● Supplied entries:
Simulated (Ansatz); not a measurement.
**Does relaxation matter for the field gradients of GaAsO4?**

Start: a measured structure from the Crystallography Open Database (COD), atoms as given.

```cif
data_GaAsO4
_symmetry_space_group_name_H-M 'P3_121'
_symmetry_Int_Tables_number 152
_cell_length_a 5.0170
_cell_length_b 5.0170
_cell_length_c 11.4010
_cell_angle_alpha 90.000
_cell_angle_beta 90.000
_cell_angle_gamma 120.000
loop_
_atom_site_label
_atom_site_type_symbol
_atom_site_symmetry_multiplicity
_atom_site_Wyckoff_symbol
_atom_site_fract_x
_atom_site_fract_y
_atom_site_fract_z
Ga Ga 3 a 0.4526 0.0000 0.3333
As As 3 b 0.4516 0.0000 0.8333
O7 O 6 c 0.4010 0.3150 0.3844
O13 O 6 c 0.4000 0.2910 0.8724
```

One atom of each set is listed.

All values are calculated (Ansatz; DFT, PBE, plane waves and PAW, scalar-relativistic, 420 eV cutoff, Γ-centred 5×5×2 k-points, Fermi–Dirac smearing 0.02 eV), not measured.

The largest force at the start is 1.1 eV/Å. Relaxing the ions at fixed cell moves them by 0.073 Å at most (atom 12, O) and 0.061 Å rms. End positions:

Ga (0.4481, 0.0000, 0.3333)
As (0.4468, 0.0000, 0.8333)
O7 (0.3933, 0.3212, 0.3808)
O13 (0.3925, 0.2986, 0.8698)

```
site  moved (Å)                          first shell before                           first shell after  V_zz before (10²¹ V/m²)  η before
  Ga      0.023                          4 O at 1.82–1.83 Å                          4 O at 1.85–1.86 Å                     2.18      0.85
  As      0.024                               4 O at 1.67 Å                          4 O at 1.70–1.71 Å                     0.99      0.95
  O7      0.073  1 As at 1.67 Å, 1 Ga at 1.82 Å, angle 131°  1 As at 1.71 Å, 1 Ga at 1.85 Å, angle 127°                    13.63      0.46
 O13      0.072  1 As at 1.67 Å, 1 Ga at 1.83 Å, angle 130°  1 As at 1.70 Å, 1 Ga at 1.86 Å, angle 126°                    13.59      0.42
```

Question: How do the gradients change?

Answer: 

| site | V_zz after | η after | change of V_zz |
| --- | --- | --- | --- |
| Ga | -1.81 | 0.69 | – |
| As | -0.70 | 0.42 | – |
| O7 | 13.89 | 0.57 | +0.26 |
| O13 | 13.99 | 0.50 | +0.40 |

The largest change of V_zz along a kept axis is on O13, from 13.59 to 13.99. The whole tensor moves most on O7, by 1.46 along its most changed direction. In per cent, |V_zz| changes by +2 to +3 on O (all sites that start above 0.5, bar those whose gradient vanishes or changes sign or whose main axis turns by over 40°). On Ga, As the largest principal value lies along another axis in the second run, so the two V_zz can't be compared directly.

● Requirement: Write out word for word only the lines from the start of the entries down to the line with "One atom of each set is listed.", please, including both ends.

● Exercise response:
Simulated (Ansatz); not a measurement.
**Does relaxation matter for the field gradients of GaAsO4?**

Start: a measured structure from the Crystallography Open Database (COD), atoms as given.

```cif
data_GaAsO4
_symmetry_space_group_name_H-M 'P3_121'
_symmetry_Int_Tables_number 152
_cell_length_a 5.0170
_cell_length_b 5.0170
_cell_length_c 11.4010
_cell_angle_alpha 90.000
_cell_angle_beta 90.000
_cell_angle_gamma 120.000
loop_
_atom_site_label
_atom_site_type_symbol
_atom_site_symmetry_multiplicity
_atom_site_Wyckoff_symbol
_atom_site_fract_x
_atom_site_fract_y
_atom_site_fract_z
Ga Ga 3 a 0.4526 0.0000 0.3333
As As 3 b 0.4516 0.0000 0.8333
O7 O 6 c 0.4010 0.3150 0.3844
O13 O 6 c 0.4000 0.2910 0.8724
```

One atom of each set is listed.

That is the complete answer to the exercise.